****************************************

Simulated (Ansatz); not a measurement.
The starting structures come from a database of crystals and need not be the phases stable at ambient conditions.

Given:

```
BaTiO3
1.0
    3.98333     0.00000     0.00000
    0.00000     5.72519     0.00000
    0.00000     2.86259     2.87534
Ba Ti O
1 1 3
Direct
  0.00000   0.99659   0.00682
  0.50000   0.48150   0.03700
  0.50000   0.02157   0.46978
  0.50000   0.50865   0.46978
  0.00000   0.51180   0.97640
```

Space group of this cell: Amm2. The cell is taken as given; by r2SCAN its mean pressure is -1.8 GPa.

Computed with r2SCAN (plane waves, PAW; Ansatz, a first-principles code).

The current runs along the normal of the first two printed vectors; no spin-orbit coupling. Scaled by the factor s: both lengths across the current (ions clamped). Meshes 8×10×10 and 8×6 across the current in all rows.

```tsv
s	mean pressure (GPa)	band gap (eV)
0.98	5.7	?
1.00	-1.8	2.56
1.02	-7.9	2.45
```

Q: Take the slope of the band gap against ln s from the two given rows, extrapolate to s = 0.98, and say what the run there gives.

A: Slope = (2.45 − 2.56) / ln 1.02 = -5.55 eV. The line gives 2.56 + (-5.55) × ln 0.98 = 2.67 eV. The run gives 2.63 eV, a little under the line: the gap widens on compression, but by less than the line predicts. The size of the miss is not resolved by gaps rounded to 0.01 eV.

****************************************

▶ Requirement:
Return all of the above records exactly, leaving no line out.

▶ Expected answer:
Simulated (Ansatz); not a measurement.
The starting structures come from a database of crystals and need not be the phases stable at ambient conditions.

Given:

```
BaTiO3
1.0
    3.98333     0.00000     0.00000
    0.00000     5.72519     0.00000
    0.00000     2.86259     2.87534
Ba Ti O
1 1 3
Direct
  0.00000   0.99659   0.00682
  0.50000   0.48150   0.03700
  0.50000   0.02157   0.46978
  0.50000   0.50865   0.46978
  0.00000   0.51180   0.97640
```

Space group of this cell: Amm2. The cell is taken as given; by r2SCAN its mean pressure is -1.8 GPa.

Computed with r2SCAN (plane waves, PAW; Ansatz, a first-principles code).

The current runs along the normal of the first two printed vectors; no spin-orbit coupling. Scaled by the factor s: both lengths across the current (ions clamped). Meshes 8×10×10 and 8×6 across the current in all rows.

```tsv
s	mean pressure (GPa)	band gap (eV)
0.98	5.7	?
1.00	-1.8	2.56
1.02	-7.9	2.45
```

Q: Take the slope of the band gap against ln s from the two given rows, extrapolate to s = 0.98, and say what the run there gives.

A: Slope = (2.45 − 2.56) / ln 1.02 = -5.55 eV. The line gives 2.56 + (-5.55) × ln 0.98 = 2.67 eV. The run gives 2.63 eV, a little under the line: the gap widens on compression, but by less than the line predicts. The size of the miss is not resolved by gaps rounded to 0.01 eV.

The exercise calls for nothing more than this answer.